* _RAW DATA_:
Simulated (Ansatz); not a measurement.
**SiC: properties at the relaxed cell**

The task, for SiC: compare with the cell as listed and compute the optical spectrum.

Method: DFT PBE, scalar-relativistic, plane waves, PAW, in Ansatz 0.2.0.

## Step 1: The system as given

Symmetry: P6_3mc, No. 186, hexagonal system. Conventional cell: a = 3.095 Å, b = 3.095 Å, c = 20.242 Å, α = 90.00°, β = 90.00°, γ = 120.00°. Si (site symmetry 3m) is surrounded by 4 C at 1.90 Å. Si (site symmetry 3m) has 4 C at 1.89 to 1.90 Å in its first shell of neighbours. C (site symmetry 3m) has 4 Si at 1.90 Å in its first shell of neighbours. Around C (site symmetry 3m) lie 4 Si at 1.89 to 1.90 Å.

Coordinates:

* _ASSIGNMENT_: Return the data in its entirety, exactly as given.

* _REPLY_:
Simulated (Ansatz); not a measurement.
**SiC: properties at the relaxed cell**

The task, for SiC: compare with the cell as listed and compute the optical spectrum.

Method: DFT PBE, scalar-relativistic, plane waves, PAW, in Ansatz 0.2.0.

## Step 1: The system as given

Symmetry: P6_3mc, No. 186, hexagonal system. Conventional cell: a = 3.095 Å, b = 3.095 Å, c = 20.242 Å, α = 90.00°, β = 90.00°, γ = 120.00°. Si (site symmetry 3m) is surrounded by 4 C at 1.90 Å. Si (site symmetry 3m) has 4 C at 1.89 to 1.90 Å in its first shell of neighbours. C (site symmetry 3m) has 4 Si at 1.90 Å in its first shell of neighbours. Around C (site symmetry 3m) lie 4 Si at 1.89 to 1.90 Å.

Coordinates:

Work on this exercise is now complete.